*Records provided*:
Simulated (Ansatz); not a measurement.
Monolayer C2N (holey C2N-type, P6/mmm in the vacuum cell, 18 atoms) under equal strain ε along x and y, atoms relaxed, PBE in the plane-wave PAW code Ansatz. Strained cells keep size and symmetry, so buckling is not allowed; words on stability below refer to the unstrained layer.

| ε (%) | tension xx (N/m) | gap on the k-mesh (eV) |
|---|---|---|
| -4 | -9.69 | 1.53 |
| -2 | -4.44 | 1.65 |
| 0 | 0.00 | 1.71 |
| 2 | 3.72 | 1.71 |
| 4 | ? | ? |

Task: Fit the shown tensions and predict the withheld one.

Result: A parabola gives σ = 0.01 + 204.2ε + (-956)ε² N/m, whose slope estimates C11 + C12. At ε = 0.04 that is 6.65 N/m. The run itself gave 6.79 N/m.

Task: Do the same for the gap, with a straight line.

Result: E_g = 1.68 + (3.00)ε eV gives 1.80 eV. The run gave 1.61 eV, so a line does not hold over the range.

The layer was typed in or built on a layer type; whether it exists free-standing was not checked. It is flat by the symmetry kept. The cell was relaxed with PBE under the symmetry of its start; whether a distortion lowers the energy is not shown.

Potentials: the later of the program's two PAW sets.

*Work task*: The answer should hold only the lines from the start of the records above through the line containing "The layer was", each set down exactly.

*Answer section*:
Simulated (Ansatz); not a measurement.
Monolayer C2N (holey C2N-type, P6/mmm in the vacuum cell, 18 atoms) under equal strain ε along x and y, atoms relaxed, PBE in the plane-wave PAW code Ansatz. Strained cells keep size and symmetry, so buckling is not allowed; words on stability below refer to the unstrained layer.

| ε (%) | tension xx (N/m) | gap on the k-mesh (eV) |
|---|---|---|
| -4 | -9.69 | 1.53 |
| -2 | -4.44 | 1.65 |
| 0 | 0.00 | 1.71 |
| 2 | 3.72 | 1.71 |
| 4 | ? | ? |

Task: Fit the shown tensions and predict the withheld one.

Result: A parabola gives σ = 0.01 + 204.2ε + (-956)ε² N/m, whose slope estimates C11 + C12. At ε = 0.04 that is 6.65 N/m. The run itself gave 6.79 N/m.

Task: Do the same for the gap, with a straight line.

Result: E_g = 1.68 + (3.00)ε eV gives 1.80 eV. The run gave 1.61 eV, so a line does not hold over the range.

The layer was typed in or built on a layer type; whether it exists free-standing was not checked. It is flat by the symmetry kept. The cell was relaxed with PBE under the symmetry of its start; whether a distortion lowers the energy is not shown.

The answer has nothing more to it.